Data shown:
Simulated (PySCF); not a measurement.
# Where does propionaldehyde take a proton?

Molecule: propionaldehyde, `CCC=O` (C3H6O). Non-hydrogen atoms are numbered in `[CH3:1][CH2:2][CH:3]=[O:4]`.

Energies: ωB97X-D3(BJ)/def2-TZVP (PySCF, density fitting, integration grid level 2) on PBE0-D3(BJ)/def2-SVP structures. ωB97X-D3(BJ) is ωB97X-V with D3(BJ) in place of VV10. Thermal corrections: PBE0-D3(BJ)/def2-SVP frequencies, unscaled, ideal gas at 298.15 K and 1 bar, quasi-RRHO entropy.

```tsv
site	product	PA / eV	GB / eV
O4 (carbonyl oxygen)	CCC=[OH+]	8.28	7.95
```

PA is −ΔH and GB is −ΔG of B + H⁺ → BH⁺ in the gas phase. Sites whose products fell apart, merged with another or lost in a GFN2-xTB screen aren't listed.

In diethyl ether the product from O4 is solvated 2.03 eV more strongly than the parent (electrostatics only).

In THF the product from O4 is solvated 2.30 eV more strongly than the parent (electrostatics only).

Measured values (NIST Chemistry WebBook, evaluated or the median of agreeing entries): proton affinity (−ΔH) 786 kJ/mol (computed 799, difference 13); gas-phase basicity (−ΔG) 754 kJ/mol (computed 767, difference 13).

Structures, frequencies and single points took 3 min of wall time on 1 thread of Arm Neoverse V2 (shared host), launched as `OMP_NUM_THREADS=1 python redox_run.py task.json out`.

Assignment: Would you print exactly and only the lines of the material above that run from the line with "PA is −ΔH and" through the line with "Measured values (NIST", both included?

Your response:
PA is −ΔH and GB is −ΔG of B + H⁺ → BH⁺ in the gas phase. Sites whose products fell apart, merged with another or lost in a GFN2-xTB screen aren't listed.

In diethyl ether the product from O4 is solvated 2.03 eV more strongly than the parent (electrostatics only).

In THF the product from O4 is solvated 2.30 eV more strongly than the parent (electrostatics only).

Measured values (NIST Chemistry WebBook, evaluated or the median of agreeing entries): proton affinity (−ΔH) 786 kJ/mol (computed 799, difference 13); gas-phase basicity (−ΔG) 754 kJ/mol (computed 767, difference 13).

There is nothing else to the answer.